▸ **DATASET ENTRIES**
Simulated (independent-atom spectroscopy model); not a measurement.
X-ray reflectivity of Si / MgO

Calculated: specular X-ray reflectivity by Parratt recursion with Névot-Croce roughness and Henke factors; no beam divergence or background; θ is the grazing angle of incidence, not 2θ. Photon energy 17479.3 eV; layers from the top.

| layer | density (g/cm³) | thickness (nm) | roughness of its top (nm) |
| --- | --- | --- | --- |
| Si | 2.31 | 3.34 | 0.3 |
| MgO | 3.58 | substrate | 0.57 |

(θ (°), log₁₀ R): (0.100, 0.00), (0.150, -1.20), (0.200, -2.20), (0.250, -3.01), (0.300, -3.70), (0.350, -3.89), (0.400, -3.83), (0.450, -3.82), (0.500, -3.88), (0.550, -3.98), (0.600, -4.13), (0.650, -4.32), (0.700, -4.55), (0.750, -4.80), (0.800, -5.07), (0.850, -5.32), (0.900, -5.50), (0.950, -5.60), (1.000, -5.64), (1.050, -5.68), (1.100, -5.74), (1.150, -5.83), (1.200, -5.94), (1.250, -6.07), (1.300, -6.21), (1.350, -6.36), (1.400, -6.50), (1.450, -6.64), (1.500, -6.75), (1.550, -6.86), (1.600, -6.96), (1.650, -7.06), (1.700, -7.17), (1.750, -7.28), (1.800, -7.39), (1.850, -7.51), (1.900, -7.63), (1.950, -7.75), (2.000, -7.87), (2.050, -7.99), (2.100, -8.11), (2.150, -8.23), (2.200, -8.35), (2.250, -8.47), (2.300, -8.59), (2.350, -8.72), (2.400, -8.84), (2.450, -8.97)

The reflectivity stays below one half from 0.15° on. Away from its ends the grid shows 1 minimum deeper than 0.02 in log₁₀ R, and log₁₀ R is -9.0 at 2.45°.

▸ **EXERCISE**
Word for word, restate the lines of the data above that fall between the line holding "Calculated: specular X-ray" and the line holding "substrate | 0.57 |", inclusive, and no other lines.

▸ **YOUR SOLUTION**
Calculated: specular X-ray reflectivity by Parratt recursion with Névot-Croce roughness and Henke factors; no beam divergence or background; θ is the grazing angle of incidence, not 2θ. Photon energy 17479.3 eV; layers from the top.

| layer | density (g/cm³) | thickness (nm) | roughness of its top (nm) |
| --- | --- | --- | --- |
| Si | 2.31 | 3.34 | 0.3 |
| MgO | 3.58 | substrate | 0.57 |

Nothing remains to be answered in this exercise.